> _DATASET EXTRACT_:
^^^^^^^^
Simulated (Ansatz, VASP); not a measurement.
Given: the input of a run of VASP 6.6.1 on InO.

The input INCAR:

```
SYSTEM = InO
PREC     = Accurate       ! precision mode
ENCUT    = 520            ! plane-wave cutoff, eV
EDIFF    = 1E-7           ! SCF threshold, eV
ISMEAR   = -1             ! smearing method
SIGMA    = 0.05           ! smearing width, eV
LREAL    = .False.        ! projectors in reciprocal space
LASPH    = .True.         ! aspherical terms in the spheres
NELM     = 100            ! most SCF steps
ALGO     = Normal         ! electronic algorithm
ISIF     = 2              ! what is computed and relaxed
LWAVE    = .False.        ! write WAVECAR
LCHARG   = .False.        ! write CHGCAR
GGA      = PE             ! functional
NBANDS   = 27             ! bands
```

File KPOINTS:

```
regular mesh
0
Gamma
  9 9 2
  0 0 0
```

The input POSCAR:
^^^^^^^^

> _ACTIVITY_: Each line of the data must be copied exactly as it appears.

> _EXERCISE ANSWER_:
Simulated (Ansatz, VASP); not a measurement.
Given: the input of a run of VASP 6.6.1 on InO.

The input INCAR:

```
SYSTEM = InO
PREC     = Accurate       ! precision mode
ENCUT    = 520            ! plane-wave cutoff, eV
EDIFF    = 1E-7           ! SCF threshold, eV
ISMEAR   = -1             ! smearing method
SIGMA    = 0.05           ! smearing width, eV
LREAL    = .False.        ! projectors in reciprocal space
LASPH    = .True.         ! aspherical terms in the spheres
NELM     = 100            ! most SCF steps
ALGO     = Normal         ! electronic algorithm
ISIF     = 2              ! what is computed and relaxed
LWAVE    = .False.        ! write WAVECAR
LCHARG   = .False.        ! write CHGCAR
GGA      = PE             ! functional
NBANDS   = 27             ! bands
```

File KPOINTS:

```
regular mesh
0
Gamma
  9 9 2
  0 0 0
```

The input POSCAR:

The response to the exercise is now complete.